• [Record set]:
--*--

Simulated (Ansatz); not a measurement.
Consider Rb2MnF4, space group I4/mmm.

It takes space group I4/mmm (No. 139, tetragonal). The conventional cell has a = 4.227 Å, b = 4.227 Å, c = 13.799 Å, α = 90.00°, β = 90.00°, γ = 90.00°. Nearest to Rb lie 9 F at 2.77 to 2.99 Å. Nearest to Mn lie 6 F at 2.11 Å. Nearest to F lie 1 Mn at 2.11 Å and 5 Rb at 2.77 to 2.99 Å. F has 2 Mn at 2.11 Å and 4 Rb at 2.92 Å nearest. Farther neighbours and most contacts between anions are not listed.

--*--

• [Activity]: An exact repetition of all the entries is required.

• [Solution]:
Simulated (Ansatz); not a measurement.
Consider Rb2MnF4, space group I4/mmm.

It takes space group I4/mmm (No. 139, tetragonal). The conventional cell has a = 4.227 Å, b = 4.227 Å, c = 13.799 Å, α = 90.00°, β = 90.00°, γ = 90.00°. Nearest to Rb lie 9 F at 2.77 to 2.99 Å. Nearest to Mn lie 6 F at 2.11 Å. Nearest to F lie 1 Mn at 2.11 Å and 5 Rb at 2.77 to 2.99 Å. F has 2 Mn at 2.11 Å and 4 Rb at 2.92 Å nearest. Farther neighbours and most contacts between anions are not listed.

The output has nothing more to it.